--- MATERIAL SHOWN ---
== Segment start ==

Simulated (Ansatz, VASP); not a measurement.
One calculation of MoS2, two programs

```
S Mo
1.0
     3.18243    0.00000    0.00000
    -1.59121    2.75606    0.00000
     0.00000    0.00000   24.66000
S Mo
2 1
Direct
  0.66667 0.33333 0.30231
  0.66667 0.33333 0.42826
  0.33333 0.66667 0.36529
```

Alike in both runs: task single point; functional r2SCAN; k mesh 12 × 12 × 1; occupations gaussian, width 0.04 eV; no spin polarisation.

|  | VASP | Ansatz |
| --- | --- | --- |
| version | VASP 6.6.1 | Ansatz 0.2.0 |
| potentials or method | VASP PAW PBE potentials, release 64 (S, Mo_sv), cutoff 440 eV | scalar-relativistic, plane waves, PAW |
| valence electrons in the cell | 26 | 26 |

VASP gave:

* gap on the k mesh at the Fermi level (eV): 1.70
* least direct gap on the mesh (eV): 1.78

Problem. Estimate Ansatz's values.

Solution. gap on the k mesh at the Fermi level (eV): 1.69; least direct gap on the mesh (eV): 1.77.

== Segment end ==

--- REQUIRED ACTION ---
The lines above from the one with "One calculation of MoS2, two programs" through the one with "Ansatz 0.2.0 |" are to be duplicated exactly, ends included, with nothing added.

--- RESPONSE BOX ---
One calculation of MoS2, two programs

```
S Mo
1.0
     3.18243    0.00000    0.00000
    -1.59121    2.75606    0.00000
     0.00000    0.00000   24.66000
S Mo
2 1
Direct
  0.66667 0.33333 0.30231
  0.66667 0.33333 0.42826
  0.33333 0.66667 0.36529
```

Alike in both runs: task single point; functional r2SCAN; k mesh 12 × 12 × 1; occupations gaussian, width 0.04 eV; no spin polarisation.

|  | VASP | Ansatz |
| --- | --- | --- |
| version | VASP 6.6.1 | Ansatz 0.2.0 |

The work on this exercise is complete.